### Activity:
Reproduce each record exactly, leaving nothing out.

### Record extracts:
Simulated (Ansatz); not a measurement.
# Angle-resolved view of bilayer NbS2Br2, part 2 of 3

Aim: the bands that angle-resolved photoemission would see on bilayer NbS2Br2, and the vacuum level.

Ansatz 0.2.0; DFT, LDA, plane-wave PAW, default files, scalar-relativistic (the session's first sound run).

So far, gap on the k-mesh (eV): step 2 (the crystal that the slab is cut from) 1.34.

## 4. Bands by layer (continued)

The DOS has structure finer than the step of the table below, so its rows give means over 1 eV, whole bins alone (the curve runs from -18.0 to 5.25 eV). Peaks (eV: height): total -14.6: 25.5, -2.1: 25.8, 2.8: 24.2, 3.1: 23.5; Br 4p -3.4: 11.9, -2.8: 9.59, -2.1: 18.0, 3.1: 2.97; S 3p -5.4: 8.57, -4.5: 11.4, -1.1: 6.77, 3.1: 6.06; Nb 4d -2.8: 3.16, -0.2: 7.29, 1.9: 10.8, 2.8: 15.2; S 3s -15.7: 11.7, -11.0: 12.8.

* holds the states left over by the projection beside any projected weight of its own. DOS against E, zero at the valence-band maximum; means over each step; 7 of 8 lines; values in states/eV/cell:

### Written solution:
Simulated (Ansatz); not a measurement.
# Angle-resolved view of bilayer NbS2Br2, part 2 of 3

Aim: the bands that angle-resolved photoemission would see on bilayer NbS2Br2, and the vacuum level.

Ansatz 0.2.0; DFT, LDA, plane-wave PAW, default files, scalar-relativistic (the session's first sound run).

So far, gap on the k-mesh (eV): step 2 (the crystal that the slab is cut from) 1.34.

## 4. Bands by layer (continued)

The DOS has structure finer than the step of the table below, so its rows give means over 1 eV, whole bins alone (the curve runs from -18.0 to 5.25 eV). Peaks (eV: height): total -14.6: 25.5, -2.1: 25.8, 2.8: 24.2, 3.1: 23.5; Br 4p -3.4: 11.9, -2.8: 9.59, -2.1: 18.0, 3.1: 2.97; S 3p -5.4: 8.57, -4.5: 11.4, -1.1: 6.77, 3.1: 6.06; Nb 4d -2.8: 3.16, -0.2: 7.29, 1.9: 10.8, 2.8: 15.2; S 3s -15.7: 11.7, -11.0: 12.8.

* holds the states left over by the projection beside any projected weight of its own. DOS against E, zero at the valence-band maximum; means over each step; 7 of 8 lines; values in states/eV/cell:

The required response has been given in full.